> [RECORD EXCERPTS]
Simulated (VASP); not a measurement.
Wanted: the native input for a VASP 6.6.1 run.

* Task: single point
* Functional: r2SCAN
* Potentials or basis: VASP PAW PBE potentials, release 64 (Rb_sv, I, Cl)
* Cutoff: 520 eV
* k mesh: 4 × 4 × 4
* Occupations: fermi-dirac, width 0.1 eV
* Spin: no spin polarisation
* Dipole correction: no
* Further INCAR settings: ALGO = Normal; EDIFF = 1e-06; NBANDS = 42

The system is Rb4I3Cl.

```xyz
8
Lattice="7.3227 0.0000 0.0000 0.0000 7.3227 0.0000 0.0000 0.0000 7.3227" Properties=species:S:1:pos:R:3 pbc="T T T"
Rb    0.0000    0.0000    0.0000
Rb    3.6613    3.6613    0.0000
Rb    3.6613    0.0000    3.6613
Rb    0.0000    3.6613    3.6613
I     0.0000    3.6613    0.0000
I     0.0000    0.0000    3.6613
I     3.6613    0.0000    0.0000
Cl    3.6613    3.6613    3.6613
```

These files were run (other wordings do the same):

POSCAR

> [ASSIGNMENT] Using the data above, restate word for word the lines from its opening line through the line that contains "These files were", and no more.

> [WORKED SOLUTION]
Simulated (VASP); not a measurement.
Wanted: the native input for a VASP 6.6.1 run.

* Task: single point
* Functional: r2SCAN
* Potentials or basis: VASP PAW PBE potentials, release 64 (Rb_sv, I, Cl)
* Cutoff: 520 eV
* k mesh: 4 × 4 × 4
* Occupations: fermi-dirac, width 0.1 eV
* Spin: no spin polarisation
* Dipole correction: no
* Further INCAR settings: ALGO = Normal; EDIFF = 1e-06; NBANDS = 42

The system is Rb4I3Cl.

```xyz
8
Lattice="7.3227 0.0000 0.0000 0.0000 7.3227 0.0000 0.0000 0.0000 7.3227" Properties=species:S:1:pos:R:3 pbc="T T T"
Rb    0.0000    0.0000    0.0000
Rb    3.6613    3.6613    0.0000
Rb    3.6613    0.0000    3.6613
Rb    0.0000    3.6613    3.6613
I     0.0000    3.6613    0.0000
I     0.0000    0.0000    3.6613
I     3.6613    0.0000    0.0000
Cl    3.6613    3.6613    3.6613
```

These files were run (other wordings do the same):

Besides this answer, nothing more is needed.